| REQUIREMENT |
After reading the listing below, copy it out exactly.

··········

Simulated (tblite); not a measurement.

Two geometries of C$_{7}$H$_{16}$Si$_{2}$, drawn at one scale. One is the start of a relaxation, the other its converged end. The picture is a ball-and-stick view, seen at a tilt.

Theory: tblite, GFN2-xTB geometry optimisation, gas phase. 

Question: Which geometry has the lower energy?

··········

| EXERCISE SOLUTION |
Simulated (tblite); not a measurement.

Two geometries of C$_{7}$H$_{16}$Si$_{2}$, drawn at one scale. One is the start of a relaxation, the other its converged end. The picture is a ball-and-stick view, seen at a tilt.

Theory: tblite, GFN2-xTB geometry optimisation, gas phase. 

Question: Which geometry has the lower energy?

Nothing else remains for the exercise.